Work task -> All lines from the first one in the listing below to the one holding "- Free energy: -26880.0560", inclusive, are to be copied exactly.

Data under study ->
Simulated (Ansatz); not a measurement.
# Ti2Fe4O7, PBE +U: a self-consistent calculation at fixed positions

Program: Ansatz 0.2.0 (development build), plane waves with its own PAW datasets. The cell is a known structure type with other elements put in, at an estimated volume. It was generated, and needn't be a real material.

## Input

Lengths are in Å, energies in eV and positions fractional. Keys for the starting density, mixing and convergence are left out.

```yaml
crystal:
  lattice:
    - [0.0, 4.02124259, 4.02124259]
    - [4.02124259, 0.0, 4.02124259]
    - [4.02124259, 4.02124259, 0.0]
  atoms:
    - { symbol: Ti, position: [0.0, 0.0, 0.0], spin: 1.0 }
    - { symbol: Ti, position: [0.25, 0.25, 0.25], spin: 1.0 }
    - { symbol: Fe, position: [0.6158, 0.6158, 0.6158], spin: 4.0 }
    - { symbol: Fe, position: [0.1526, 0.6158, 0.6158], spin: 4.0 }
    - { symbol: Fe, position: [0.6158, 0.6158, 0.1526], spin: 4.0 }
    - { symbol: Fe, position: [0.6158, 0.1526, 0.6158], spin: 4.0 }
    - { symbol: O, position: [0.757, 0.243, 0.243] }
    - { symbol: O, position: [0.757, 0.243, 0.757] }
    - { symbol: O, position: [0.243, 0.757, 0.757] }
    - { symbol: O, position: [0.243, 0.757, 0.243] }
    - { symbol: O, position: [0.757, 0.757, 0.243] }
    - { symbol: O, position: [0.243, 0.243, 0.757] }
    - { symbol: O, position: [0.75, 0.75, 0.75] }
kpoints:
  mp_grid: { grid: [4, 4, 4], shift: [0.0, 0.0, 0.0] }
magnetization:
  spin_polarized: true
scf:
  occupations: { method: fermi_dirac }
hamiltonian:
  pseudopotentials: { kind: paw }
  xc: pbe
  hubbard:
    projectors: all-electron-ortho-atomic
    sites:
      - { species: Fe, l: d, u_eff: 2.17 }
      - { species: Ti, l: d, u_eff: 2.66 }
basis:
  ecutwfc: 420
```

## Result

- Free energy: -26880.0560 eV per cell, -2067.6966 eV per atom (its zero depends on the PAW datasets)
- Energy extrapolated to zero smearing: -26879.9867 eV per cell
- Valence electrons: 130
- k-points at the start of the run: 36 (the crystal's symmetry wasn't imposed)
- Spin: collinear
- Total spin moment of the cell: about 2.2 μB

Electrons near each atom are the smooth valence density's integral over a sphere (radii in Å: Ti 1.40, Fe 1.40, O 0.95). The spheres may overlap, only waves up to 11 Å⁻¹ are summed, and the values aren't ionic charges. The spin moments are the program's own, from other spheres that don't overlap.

Result ->
Simulated (Ansatz); not a measurement.
# Ti2Fe4O7, PBE +U: a self-consistent calculation at fixed positions

Program: Ansatz 0.2.0 (development build), plane waves with its own PAW datasets. The cell is a known structure type with other elements put in, at an estimated volume. It was generated, and needn't be a real material.

## Input

Lengths are in Å, energies in eV and positions fractional. Keys for the starting density, mixing and convergence are left out.

```yaml
crystal:
  lattice:
    - [0.0, 4.02124259, 4.02124259]
    - [4.02124259, 0.0, 4.02124259]
    - [4.02124259, 4.02124259, 0.0]
  atoms:
    - { symbol: Ti, position: [0.0, 0.0, 0.0], spin: 1.0 }
    - { symbol: Ti, position: [0.25, 0.25, 0.25], spin: 1.0 }
    - { symbol: Fe, position: [0.6158, 0.6158, 0.6158], spin: 4.0 }
    - { symbol: Fe, position: [0.1526, 0.6158, 0.6158], spin: 4.0 }
    - { symbol: Fe, position: [0.6158, 0.6158, 0.1526], spin: 4.0 }
    - { symbol: Fe, position: [0.6158, 0.1526, 0.6158], spin: 4.0 }
    - { symbol: O, position: [0.757, 0.243, 0.243] }
    - { symbol: O, position: [0.757, 0.243, 0.757] }
    - { symbol: O, position: [0.243, 0.757, 0.757] }
    - { symbol: O, position: [0.243, 0.757, 0.243] }
    - { symbol: O, position: [0.757, 0.757, 0.243] }
    - { symbol: O, position: [0.243, 0.243, 0.757] }
    - { symbol: O, position: [0.75, 0.75, 0.75] }
kpoints:
  mp_grid: { grid: [4, 4, 4], shift: [0.0, 0.0, 0.0] }
magnetization:
  spin_polarized: true
scf:
  occupations: { method: fermi_dirac }
hamiltonian:
  pseudopotentials: { kind: paw }
  xc: pbe
  hubbard:
    projectors: all-electron-ortho-atomic
    sites:
      - { species: Fe, l: d, u_eff: 2.17 }
      - { species: Ti, l: d, u_eff: 2.66 }
basis:
  ecutwfc: 420
```

## Result

- Free energy: -26880.0560 eV per cell, -2067.6966 eV per atom (its zero depends on the PAW datasets)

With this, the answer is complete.